▶ Work order: Here is a listing. Set it down again exactly.

▶ Dataset excerpts:
..............................
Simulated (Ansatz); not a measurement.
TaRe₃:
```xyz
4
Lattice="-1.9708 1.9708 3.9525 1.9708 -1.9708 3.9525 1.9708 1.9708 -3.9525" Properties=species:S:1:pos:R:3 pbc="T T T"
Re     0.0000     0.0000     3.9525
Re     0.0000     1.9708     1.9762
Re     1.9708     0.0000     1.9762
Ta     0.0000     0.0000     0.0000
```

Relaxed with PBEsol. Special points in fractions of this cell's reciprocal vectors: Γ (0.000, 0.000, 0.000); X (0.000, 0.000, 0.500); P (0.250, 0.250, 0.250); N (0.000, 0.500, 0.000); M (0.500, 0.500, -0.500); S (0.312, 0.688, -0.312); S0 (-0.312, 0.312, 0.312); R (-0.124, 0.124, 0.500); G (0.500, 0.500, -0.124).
..............................

▶ Reply:
Simulated (Ansatz); not a measurement.
TaRe₃:
```xyz
4
Lattice="-1.9708 1.9708 3.9525 1.9708 -1.9708 3.9525 1.9708 1.9708 -3.9525" Properties=species:S:1:pos:R:3 pbc="T T T"
Re     0.0000     0.0000     3.9525
Re     0.0000     1.9708     1.9762
Re     1.9708     0.0000     1.9762
Ta     0.0000     0.0000     0.0000
```

Relaxed with PBEsol. Special points in fractions of this cell's reciprocal vectors: Γ (0.000, 0.000, 0.000); X (0.000, 0.000, 0.500); P (0.250, 0.250, 0.250); N (0.000, 0.500, 0.000); M (0.500, 0.500, -0.500); S (0.312, 0.688, -0.312); S0 (-0.312, 0.312, 0.312); R (-0.124, 0.124, 0.500); G (0.500, 0.500, -0.124).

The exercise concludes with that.